=== Begin Enclosure ===

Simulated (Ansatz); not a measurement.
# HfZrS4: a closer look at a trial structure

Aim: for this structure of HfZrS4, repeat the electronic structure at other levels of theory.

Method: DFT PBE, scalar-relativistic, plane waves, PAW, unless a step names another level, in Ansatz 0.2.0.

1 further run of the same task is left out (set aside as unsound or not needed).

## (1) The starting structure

=== End Enclosure ===

→ Work order: All the data above is to be given again, exactly.

→ Answer space:
Simulated (Ansatz); not a measurement.
# HfZrS4: a closer look at a trial structure

Aim: for this structure of HfZrS4, repeat the electronic structure at other levels of theory.

Method: DFT PBE, scalar-relativistic, plane waves, PAW, unless a step names another level, in Ansatz 0.2.0.

1 further run of the same task is left out (set aside as unsound or not needed).

## (1) The starting structure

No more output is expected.